» **Work task**: Transcribe only part of the material below: the lines from the one containing "The composition is" through the one containing "Answer. The contacts", inclusive, exactly as written.

» **Given records**:
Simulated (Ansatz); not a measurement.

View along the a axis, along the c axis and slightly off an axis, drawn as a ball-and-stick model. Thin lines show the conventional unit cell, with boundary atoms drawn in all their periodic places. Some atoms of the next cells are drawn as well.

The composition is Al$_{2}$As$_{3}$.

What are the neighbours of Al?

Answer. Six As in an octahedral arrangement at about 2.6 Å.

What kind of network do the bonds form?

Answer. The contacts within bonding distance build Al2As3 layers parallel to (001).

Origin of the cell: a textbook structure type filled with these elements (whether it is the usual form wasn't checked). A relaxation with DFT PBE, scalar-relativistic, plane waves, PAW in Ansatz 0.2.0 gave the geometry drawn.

» **Expected answer**:
The composition is Al$_{2}$As$_{3}$.

What are the neighbours of Al?

Answer. Six As in an octahedral arrangement at about 2.6 Å.

What kind of network do the bonds form?

Answer. The contacts within bonding distance build Al2As3 layers parallel to (001).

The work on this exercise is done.